▸ **Data excerpts**
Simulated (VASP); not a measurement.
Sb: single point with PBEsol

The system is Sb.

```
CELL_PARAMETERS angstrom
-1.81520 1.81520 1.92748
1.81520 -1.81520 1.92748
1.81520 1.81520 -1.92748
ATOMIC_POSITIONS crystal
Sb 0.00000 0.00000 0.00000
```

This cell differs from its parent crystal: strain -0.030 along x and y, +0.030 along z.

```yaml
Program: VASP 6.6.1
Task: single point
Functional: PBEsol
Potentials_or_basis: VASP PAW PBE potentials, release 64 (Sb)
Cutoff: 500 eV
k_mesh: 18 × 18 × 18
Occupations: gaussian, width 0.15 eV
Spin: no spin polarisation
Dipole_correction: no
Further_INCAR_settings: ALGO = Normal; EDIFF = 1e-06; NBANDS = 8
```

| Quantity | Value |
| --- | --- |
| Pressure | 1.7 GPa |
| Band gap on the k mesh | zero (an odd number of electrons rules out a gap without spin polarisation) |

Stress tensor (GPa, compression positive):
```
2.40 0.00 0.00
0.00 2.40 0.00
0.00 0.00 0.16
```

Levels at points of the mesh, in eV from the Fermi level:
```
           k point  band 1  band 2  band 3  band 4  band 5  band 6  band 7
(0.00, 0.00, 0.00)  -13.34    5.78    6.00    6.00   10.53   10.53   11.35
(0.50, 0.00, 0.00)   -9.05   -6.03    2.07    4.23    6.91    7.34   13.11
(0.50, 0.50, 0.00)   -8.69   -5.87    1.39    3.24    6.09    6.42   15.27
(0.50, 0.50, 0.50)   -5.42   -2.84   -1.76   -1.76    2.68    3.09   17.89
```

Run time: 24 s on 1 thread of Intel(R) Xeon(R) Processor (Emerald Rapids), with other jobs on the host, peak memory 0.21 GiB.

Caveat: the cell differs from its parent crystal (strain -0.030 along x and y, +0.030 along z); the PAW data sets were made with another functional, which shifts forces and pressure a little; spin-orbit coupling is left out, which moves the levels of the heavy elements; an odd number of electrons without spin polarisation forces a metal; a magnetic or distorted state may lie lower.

▸ **Brief**
Give back, exactly as written, the stretch from the line with "This cell differs" through the line with "Run time: 24", and no other lines from the records above.

▸ **Written answer**
This cell differs from its parent crystal: strain -0.030 along x and y, +0.030 along z.

```yaml
Program: VASP 6.6.1
Task: single point
Functional: PBEsol
Potentials_or_basis: VASP PAW PBE potentials, release 64 (Sb)
Cutoff: 500 eV
k_mesh: 18 × 18 × 18
Occupations: gaussian, width 0.15 eV
Spin: no spin polarisation
Dipole_correction: no
Further_INCAR_settings: ALGO = Normal; EDIFF = 1e-06; NBANDS = 8
```

| Quantity | Value |
| --- | --- |
| Pressure | 1.7 GPa |
| Band gap on the k mesh | zero (an odd number of electrons rules out a gap without spin polarisation) |

Stress tensor (GPa, compression positive):
```
2.40 0.00 0.00
0.00 2.40 0.00
0.00 0.00 0.16
```

Levels at points of the mesh, in eV from the Fermi level:
```
           k point  band 1  band 2  band 3  band 4  band 5  band 6  band 7
(0.00, 0.00, 0.00)  -13.34    5.78    6.00    6.00   10.53   10.53   11.35
(0.50, 0.00, 0.00)   -9.05   -6.03    2.07    4.23    6.91    7.34   13.11
(0.50, 0.50, 0.00)   -8.69   -5.87    1.39    3.24    6.09    6.42   15.27
(0.50, 0.50, 0.50)   -5.42   -2.84   -1.76   -1.76    2.68    3.09   17.89
```

Run time: 24 s on 1 thread of Intel(R) Xeon(R) Processor (Emerald Rapids), with other jobs on the host, peak memory 0.21 GiB.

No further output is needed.